Assigned task
Reproduce the records below exactly as they appear.

Supplied information

****************************************

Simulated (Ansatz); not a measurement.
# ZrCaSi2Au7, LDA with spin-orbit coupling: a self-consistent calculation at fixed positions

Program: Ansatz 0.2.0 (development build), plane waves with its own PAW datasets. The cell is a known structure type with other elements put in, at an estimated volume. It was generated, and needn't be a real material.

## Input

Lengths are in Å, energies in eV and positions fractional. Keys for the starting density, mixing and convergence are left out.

****************************************

Exercise result
Simulated (Ansatz); not a measurement.
# ZrCaSi2Au7, LDA with spin-orbit coupling: a self-consistent calculation at fixed positions

Program: Ansatz 0.2.0 (development build), plane waves with its own PAW datasets. The cell is a known structure type with other elements put in, at an estimated volume. It was generated, and needn't be a real material.

## Input

Lengths are in Å, energies in eV and positions fractional. Keys for the starting density, mixing and convergence are left out.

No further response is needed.